_Activity_
Return precisely the opening lines of the listing below, ending with the line that contains "Level of this".

_Data extract_
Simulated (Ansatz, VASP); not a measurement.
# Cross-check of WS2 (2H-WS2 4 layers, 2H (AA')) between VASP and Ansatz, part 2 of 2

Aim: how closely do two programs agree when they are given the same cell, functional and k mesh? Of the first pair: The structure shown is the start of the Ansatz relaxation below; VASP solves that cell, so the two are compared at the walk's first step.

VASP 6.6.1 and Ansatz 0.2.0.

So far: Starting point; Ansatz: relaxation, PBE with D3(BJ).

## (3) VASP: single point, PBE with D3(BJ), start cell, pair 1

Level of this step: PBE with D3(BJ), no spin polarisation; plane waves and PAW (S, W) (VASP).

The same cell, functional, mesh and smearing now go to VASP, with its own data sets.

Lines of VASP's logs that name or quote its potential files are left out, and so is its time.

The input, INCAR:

_Task solution_
Simulated (Ansatz, VASP); not a measurement.
# Cross-check of WS2 (2H-WS2 4 layers, 2H (AA')) between VASP and Ansatz, part 2 of 2

Aim: how closely do two programs agree when they are given the same cell, functional and k mesh? Of the first pair: The structure shown is the start of the Ansatz relaxation below; VASP solves that cell, so the two are compared at the walk's first step.

VASP 6.6.1 and Ansatz 0.2.0.

So far: Starting point; Ansatz: relaxation, PBE with D3(BJ).

## (3) VASP: single point, PBE with D3(BJ), start cell, pair 1

Level of this step: PBE with D3(BJ), no spin polarisation; plane waves and PAW (S, W) (VASP).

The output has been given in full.